Data for analysis Block Start

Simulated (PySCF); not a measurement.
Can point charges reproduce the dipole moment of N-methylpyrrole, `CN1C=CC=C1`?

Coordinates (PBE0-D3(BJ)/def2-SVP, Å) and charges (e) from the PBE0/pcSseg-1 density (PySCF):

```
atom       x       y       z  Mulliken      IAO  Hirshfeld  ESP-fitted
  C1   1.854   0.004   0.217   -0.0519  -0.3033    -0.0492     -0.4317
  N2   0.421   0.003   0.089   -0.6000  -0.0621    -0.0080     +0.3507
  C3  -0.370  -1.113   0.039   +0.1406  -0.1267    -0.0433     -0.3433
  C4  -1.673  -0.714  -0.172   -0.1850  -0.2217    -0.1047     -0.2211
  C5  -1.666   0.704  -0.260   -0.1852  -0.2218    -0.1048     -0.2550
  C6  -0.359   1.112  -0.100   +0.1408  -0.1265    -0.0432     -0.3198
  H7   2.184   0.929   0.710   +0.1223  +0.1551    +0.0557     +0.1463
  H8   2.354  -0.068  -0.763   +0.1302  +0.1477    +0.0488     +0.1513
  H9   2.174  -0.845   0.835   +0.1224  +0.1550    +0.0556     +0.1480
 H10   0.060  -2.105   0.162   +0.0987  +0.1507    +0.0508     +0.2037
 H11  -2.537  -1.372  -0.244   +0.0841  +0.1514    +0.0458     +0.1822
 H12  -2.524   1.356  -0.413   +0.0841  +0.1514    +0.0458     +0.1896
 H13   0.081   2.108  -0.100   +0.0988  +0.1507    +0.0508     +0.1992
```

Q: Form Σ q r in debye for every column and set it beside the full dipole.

Data for analysis Block End

** Requirement **
Write down the entire listing above verbatim.

** Your response **
Simulated (PySCF); not a measurement.
Can point charges reproduce the dipole moment of N-methylpyrrole, `CN1C=CC=C1`?

Coordinates (PBE0-D3(BJ)/def2-SVP, Å) and charges (e) from the PBE0/pcSseg-1 density (PySCF):

```
atom       x       y       z  Mulliken      IAO  Hirshfeld  ESP-fitted
  C1   1.854   0.004   0.217   -0.0519  -0.3033    -0.0492     -0.4317
  N2   0.421   0.003   0.089   -0.6000  -0.0621    -0.0080     +0.3507
  C3  -0.370  -1.113   0.039   +0.1406  -0.1267    -0.0433     -0.3433
  C4  -1.673  -0.714  -0.172   -0.1850  -0.2217    -0.1047     -0.2211
  C5  -1.666   0.704  -0.260   -0.1852  -0.2218    -0.1048     -0.2550
  C6  -0.359   1.112  -0.100   +0.1408  -0.1265    -0.0432     -0.3198
  H7   2.184   0.929   0.710   +0.1223  +0.1551    +0.0557     +0.1463
  H8   2.354  -0.068  -0.763   +0.1302  +0.1477    +0.0488     +0.1513
  H9   2.174  -0.845   0.835   +0.1224  +0.1550    +0.0556     +0.1480
 H10   0.060  -2.105   0.162   +0.0987  +0.1507    +0.0508     +0.2037
 H11  -2.537  -1.372  -0.244   +0.0841  +0.1514    +0.0458     +0.1822
 H12  -2.524   1.356  -0.413   +0.0841  +0.1514    +0.0458     +0.1896
 H13   0.081   2.108  -0.100   +0.0988  +0.1507    +0.0508     +0.1992
```

Q: Form Σ q r in debye for every column and set it beside the full dipole.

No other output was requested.